--- SOURCE INFORMATION ---
--- START ---

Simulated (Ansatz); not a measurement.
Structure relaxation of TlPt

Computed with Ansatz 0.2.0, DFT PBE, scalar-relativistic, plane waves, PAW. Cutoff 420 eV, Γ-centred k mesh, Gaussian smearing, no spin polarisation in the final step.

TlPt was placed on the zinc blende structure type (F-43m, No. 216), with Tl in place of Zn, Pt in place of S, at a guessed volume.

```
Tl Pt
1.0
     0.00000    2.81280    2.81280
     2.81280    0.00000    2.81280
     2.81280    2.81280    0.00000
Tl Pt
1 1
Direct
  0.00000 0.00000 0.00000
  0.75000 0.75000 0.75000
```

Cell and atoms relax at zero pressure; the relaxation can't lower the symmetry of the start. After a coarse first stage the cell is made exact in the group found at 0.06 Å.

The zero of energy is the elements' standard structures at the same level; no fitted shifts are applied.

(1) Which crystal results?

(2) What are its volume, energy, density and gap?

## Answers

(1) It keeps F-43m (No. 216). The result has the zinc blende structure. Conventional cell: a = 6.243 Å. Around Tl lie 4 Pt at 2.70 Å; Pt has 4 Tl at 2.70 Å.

--- END ---

Beginning at the top of the data, please return every line until and including the line containing "Computed with Ansatz", copied exactly, and nothing past it.

Simulated (Ansatz); not a measurement.
Structure relaxation of TlPt

Computed with Ansatz 0.2.0, DFT PBE, scalar-relativistic, plane waves, PAW. Cutoff 420 eV, Γ-centred k mesh, Gaussian smearing, no spin polarisation in the final step.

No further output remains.